========================================================================

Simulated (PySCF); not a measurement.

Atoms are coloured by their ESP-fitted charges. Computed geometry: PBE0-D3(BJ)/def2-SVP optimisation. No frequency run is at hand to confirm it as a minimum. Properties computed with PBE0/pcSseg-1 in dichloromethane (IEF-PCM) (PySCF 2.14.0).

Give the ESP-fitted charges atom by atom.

========================================================================

Give the material above back in full, exactly as written.

_Task result_:
Simulated (PySCF); not a measurement.

Atoms are coloured by their ESP-fitted charges. Computed geometry: PBE0-D3(BJ)/def2-SVP optimisation. No frequency run is at hand to confirm it as a minimum. Properties computed with PBE0/pcSseg-1 in dichloromethane (IEF-PCM) (PySCF 2.14.0).

Give the ESP-fitted charges atom by atom.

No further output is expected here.